# # # # # # #
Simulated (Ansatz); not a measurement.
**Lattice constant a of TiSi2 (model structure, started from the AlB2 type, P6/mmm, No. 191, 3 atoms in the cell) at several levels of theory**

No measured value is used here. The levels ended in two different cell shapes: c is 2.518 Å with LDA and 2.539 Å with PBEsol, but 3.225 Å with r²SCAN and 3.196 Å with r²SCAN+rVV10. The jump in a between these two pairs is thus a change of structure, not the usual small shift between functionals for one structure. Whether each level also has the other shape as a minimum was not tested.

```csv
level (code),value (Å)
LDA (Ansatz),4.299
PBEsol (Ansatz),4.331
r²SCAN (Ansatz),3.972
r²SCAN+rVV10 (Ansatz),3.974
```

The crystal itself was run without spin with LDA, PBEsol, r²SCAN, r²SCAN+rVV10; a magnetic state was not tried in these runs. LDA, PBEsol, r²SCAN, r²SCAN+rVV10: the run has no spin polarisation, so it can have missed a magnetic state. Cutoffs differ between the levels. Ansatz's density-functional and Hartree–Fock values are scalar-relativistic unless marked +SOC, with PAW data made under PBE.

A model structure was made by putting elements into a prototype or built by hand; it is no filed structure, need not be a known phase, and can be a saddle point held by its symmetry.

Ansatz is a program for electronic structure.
# # # # # # #

* _ACTIVITY_
All that is wanted is a faithful reproduction of the line above with "No measured value", the line with "A model structure", and every line in between.

* _TASK OUTPUT_
No measured value is used here. The levels ended in two different cell shapes: c is 2.518 Å with LDA and 2.539 Å with PBEsol, but 3.225 Å with r²SCAN and 3.196 Å with r²SCAN+rVV10. The jump in a between these two pairs is thus a change of structure, not the usual small shift between functionals for one structure. Whether each level also has the other shape as a minimum was not tested.

```csv
level (code),value (Å)
LDA (Ansatz),4.299
PBEsol (Ansatz),4.331
r²SCAN (Ansatz),3.972
r²SCAN+rVV10 (Ansatz),3.974
```

The crystal itself was run without spin with LDA, PBEsol, r²SCAN, r²SCAN+rVV10; a magnetic state was not tried in these runs. LDA, PBEsol, r²SCAN, r²SCAN+rVV10: the run has no spin polarisation, so it can have missed a magnetic state. Cutoffs differ between the levels. Ansatz's density-functional and Hartree–Fock values are scalar-relativistic unless marked +SOC, with PAW data made under PBE.

A model structure was made by putting elements into a prototype or built by hand; it is no filed structure, need not be a known phase, and can be a saddle point held by its symmetry.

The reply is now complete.